● REQUIREMENT
Reproduce, exactly, the lines of the material below from the line containing "Atoms carry their" through the line containing "geometry at Sb1?", with both end lines included and nothing else.

● DATA SUPPLIED
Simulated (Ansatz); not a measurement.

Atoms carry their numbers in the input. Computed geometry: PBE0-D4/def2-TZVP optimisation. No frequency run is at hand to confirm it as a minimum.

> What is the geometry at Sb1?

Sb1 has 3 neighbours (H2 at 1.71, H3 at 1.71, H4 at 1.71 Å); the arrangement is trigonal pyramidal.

● RESPONSE
Atoms carry their numbers in the input. Computed geometry: PBE0-D4/def2-TZVP optimisation. No frequency run is at hand to confirm it as a minimum.

> What is the geometry at Sb1?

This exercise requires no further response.